Given information:
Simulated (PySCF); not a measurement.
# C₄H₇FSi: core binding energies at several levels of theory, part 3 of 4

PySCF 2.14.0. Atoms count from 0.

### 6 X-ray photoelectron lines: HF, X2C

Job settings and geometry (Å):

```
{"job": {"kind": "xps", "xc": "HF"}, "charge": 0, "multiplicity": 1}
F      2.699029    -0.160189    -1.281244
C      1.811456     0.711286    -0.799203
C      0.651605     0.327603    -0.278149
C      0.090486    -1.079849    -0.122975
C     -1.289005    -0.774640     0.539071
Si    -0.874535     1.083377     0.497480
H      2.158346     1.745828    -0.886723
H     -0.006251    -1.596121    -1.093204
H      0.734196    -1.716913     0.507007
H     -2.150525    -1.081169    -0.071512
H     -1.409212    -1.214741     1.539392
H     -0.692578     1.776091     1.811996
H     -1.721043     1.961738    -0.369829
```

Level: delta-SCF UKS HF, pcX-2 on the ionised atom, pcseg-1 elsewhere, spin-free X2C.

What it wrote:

Action item:
Please print, exactly and with nothing else, the lines from the first line of the entries through the line containing "Level: delta-SCF UKS".

Exercise result:
Simulated (PySCF); not a measurement.
# C₄H₇FSi: core binding energies at several levels of theory, part 3 of 4

PySCF 2.14.0. Atoms count from 0.

### 6 X-ray photoelectron lines: HF, X2C

Job settings and geometry (Å):

```
{"job": {"kind": "xps", "xc": "HF"}, "charge": 0, "multiplicity": 1}
F      2.699029    -0.160189    -1.281244
C      1.811456     0.711286    -0.799203
C      0.651605     0.327603    -0.278149
C      0.090486    -1.079849    -0.122975
C     -1.289005    -0.774640     0.539071
Si    -0.874535     1.083377     0.497480
H      2.158346     1.745828    -0.886723
H     -0.006251    -1.596121    -1.093204
H      0.734196    -1.716913     0.507007
H     -2.150525    -1.081169    -0.071512
H     -1.409212    -1.214741     1.539392
H     -0.692578     1.776091     1.811996
H     -1.721043     1.961738    -0.369829
```

Level: delta-SCF UKS HF, pcX-2 on the ionised atom, pcseg-1 elsewhere, spin-free X2C.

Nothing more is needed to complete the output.